> [REQUIRED ACTION]: Up to and including the line containing "Subject: the surface", retype each line of the listing below exactly, beginning with the first.

=-=-=-=-=

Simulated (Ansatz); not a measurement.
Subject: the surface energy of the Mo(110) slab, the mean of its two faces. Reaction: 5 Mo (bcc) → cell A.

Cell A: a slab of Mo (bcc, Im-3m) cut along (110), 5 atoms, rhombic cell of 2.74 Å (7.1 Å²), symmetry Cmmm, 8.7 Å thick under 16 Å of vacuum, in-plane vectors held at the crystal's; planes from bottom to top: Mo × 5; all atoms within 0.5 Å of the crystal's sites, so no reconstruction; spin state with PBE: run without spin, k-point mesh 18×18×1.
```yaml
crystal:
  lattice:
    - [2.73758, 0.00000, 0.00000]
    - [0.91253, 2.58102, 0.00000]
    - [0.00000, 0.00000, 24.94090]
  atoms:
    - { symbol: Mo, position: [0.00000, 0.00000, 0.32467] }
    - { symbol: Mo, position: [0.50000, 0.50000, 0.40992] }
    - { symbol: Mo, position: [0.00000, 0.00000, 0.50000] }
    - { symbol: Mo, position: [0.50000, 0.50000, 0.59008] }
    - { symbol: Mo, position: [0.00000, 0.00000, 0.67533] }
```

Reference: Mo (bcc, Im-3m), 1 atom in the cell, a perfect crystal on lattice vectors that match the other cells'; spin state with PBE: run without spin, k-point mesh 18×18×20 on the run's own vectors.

=-=-=-=-=

> [EXERCISE ANSWER]:
Simulated (Ansatz); not a measurement.
Subject: the surface energy of the Mo(110) slab, the mean of its two faces. Reaction: 5 Mo (bcc) → cell A.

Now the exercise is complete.